--------------------------------------------------

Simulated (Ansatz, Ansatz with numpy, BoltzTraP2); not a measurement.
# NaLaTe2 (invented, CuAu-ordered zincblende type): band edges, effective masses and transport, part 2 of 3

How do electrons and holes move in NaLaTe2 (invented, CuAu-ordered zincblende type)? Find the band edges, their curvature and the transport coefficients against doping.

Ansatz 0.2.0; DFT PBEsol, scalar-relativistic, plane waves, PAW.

--------------------------------------------------

• _Assignment_:
Print out each record above exactly, with nothing omitted.

• _Answer space_:
Simulated (Ansatz, Ansatz with numpy, BoltzTraP2); not a measurement.
# NaLaTe2 (invented, CuAu-ordered zincblende type): band edges, effective masses and transport, part 2 of 3

How do electrons and holes move in NaLaTe2 (invented, CuAu-ordered zincblende type)? Find the band edges, their curvature and the transport coefficients against doping.

Ansatz 0.2.0; DFT PBEsol, scalar-relativistic, plane waves, PAW.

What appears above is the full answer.